## Assignment
Restating every entry exactly is the whole task.

════════

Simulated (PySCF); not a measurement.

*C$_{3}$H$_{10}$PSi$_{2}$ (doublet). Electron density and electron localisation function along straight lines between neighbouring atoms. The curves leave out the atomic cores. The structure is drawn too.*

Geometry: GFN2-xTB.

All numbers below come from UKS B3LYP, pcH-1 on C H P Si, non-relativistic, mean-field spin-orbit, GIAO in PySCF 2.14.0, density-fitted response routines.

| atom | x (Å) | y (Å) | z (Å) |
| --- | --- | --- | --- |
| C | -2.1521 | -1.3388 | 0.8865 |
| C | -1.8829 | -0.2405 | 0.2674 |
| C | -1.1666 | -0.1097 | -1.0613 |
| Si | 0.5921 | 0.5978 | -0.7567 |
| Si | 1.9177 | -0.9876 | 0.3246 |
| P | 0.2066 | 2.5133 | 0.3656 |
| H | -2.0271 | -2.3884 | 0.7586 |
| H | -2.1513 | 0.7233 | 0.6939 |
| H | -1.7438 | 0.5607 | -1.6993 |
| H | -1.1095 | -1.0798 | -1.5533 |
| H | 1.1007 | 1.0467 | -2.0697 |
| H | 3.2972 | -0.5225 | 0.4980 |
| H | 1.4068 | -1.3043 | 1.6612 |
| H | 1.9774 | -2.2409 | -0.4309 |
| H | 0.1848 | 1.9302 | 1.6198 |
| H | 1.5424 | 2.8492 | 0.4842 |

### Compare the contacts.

════════

## Answer area
Simulated (PySCF); not a measurement.

*C$_{3}$H$_{10}$PSi$_{2}$ (doublet). Electron density and electron localisation function along straight lines between neighbouring atoms. The curves leave out the atomic cores. The structure is drawn too.*

Geometry: GFN2-xTB.

All numbers below come from UKS B3LYP, pcH-1 on C H P Si, non-relativistic, mean-field spin-orbit, GIAO in PySCF 2.14.0, density-fitted response routines.

| atom | x (Å) | y (Å) | z (Å) |
| --- | --- | --- | --- |
| C | -2.1521 | -1.3388 | 0.8865 |
| C | -1.8829 | -0.2405 | 0.2674 |
| C | -1.1666 | -0.1097 | -1.0613 |
| Si | 0.5921 | 0.5978 | -0.7567 |
| Si | 1.9177 | -0.9876 | 0.3246 |
| P | 0.2066 | 2.5133 | 0.3656 |
| H | -2.0271 | -2.3884 | 0.7586 |
| H | -2.1513 | 0.7233 | 0.6939 |
| H | -1.7438 | 0.5607 | -1.6993 |
| H | -1.1095 | -1.0798 | -1.5533 |
| H | 1.1007 | 1.0467 | -2.0697 |
| H | 3.2972 | -0.5225 | 0.4980 |
| H | 1.4068 | -1.3043 | 1.6612 |
| H | 1.9774 | -2.2409 | -0.4309 |
| H | 0.1848 | 1.9302 | 1.6198 |
| H | 1.5424 | 2.8492 | 0.4842 |

### Compare the contacts.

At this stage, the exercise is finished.